__Requirement__. Below is a block of entries; repeat exactly the lines starting at the line that contains "Task: Estimate the pressure." and ending at the line that contains "Result: 4.61 eV.", both included.

__Entries supplied__.
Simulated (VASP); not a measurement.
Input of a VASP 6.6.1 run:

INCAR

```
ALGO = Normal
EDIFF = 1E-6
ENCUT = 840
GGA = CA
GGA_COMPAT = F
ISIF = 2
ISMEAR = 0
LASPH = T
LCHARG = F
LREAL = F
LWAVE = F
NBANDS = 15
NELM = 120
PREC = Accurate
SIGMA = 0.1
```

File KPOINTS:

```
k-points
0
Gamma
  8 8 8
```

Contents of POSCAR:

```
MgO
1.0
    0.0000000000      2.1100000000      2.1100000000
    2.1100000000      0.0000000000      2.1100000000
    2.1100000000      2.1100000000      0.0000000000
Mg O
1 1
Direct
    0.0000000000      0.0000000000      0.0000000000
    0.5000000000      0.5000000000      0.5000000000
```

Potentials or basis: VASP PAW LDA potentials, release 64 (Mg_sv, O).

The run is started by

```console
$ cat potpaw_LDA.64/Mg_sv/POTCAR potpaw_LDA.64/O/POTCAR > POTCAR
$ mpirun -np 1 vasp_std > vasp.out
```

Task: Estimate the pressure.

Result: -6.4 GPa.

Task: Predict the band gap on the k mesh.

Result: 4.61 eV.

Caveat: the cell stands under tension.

__Task response__.
Task: Estimate the pressure.

Result: -6.4 GPa.

Task: Predict the band gap on the k mesh.

Result: 4.61 eV.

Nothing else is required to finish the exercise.